Give the data again exactly, from its opening line through the line in which "Runs of this" appears.

▸ Data listing
....
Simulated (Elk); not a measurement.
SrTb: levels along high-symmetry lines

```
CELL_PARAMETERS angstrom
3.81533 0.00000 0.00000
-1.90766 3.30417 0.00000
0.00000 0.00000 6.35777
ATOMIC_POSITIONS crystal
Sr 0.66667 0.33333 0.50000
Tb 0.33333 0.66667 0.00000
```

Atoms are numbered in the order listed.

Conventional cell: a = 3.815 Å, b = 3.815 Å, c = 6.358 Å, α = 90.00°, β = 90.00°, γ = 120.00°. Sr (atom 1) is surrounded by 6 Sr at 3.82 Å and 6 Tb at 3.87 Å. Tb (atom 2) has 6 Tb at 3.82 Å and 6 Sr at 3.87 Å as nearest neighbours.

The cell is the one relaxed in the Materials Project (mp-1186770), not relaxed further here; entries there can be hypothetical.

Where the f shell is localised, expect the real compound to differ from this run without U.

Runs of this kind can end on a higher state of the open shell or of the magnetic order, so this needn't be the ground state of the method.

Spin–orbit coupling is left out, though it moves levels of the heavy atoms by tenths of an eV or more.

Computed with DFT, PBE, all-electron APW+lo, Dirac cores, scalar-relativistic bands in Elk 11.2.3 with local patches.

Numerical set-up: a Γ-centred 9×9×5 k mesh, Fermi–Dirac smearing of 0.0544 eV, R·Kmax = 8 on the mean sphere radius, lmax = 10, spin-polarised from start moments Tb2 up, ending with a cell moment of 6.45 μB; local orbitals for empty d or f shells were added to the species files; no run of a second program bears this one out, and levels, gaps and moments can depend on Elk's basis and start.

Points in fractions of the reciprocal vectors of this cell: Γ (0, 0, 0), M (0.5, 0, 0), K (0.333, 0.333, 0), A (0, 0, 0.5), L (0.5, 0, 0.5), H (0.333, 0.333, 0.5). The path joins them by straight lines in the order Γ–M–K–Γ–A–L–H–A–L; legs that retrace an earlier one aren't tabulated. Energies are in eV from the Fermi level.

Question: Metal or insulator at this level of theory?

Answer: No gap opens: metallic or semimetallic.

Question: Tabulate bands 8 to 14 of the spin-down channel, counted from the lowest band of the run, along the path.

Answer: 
....

▸ Result
Simulated (Elk); not a measurement.
SrTb: levels along high-symmetry lines

```
CELL_PARAMETERS angstrom
3.81533 0.00000 0.00000
-1.90766 3.30417 0.00000
0.00000 0.00000 6.35777
ATOMIC_POSITIONS crystal
Sr 0.66667 0.33333 0.50000
Tb 0.33333 0.66667 0.00000
```

Atoms are numbered in the order listed.

Conventional cell: a = 3.815 Å, b = 3.815 Å, c = 6.358 Å, α = 90.00°, β = 90.00°, γ = 120.00°. Sr (atom 1) is surrounded by 6 Sr at 3.82 Å and 6 Tb at 3.87 Å. Tb (atom 2) has 6 Tb at 3.82 Å and 6 Sr at 3.87 Å as nearest neighbours.

The cell is the one relaxed in the Materials Project (mp-1186770), not relaxed further here; entries there can be hypothetical.

Where the f shell is localised, expect the real compound to differ from this run without U.

Runs of this kind can end on a higher state of the open shell or of the magnetic order, so this needn't be the ground state of the method.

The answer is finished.